⁂

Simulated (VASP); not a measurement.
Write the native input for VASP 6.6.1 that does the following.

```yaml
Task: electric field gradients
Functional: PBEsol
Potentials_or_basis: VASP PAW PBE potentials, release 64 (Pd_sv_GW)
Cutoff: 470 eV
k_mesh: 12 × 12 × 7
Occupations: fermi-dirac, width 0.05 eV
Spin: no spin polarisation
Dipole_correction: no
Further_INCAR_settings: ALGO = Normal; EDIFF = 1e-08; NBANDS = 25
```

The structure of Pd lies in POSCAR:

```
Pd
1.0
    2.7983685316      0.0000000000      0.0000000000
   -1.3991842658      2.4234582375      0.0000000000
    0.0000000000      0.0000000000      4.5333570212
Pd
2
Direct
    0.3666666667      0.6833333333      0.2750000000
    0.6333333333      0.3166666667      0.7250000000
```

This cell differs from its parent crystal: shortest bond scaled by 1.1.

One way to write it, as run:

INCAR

⁂

REQUIRED ACTION: Would you output every line of the listing exactly?

WRITTEN RESPONSE:
Simulated (VASP); not a measurement.
Write the native input for VASP 6.6.1 that does the following.

```yaml
Task: electric field gradients
Functional: PBEsol
Potentials_or_basis: VASP PAW PBE potentials, release 64 (Pd_sv_GW)
Cutoff: 470 eV
k_mesh: 12 × 12 × 7
Occupations: fermi-dirac, width 0.05 eV
Spin: no spin polarisation
Dipole_correction: no
Further_INCAR_settings: ALGO = Normal; EDIFF = 1e-08; NBANDS = 25
```

The structure of Pd lies in POSCAR:

```
Pd
1.0
    2.7983685316      0.0000000000      0.0000000000
   -1.3991842658      2.4234582375      0.0000000000
    0.0000000000      0.0000000000      4.5333570212
Pd
2
Direct
    0.3666666667      0.6833333333      0.2750000000
    0.6333333333      0.3166666667      0.7250000000
```

This cell differs from its parent crystal: shortest bond scaled by 1.1.

One way to write it, as run:

INCAR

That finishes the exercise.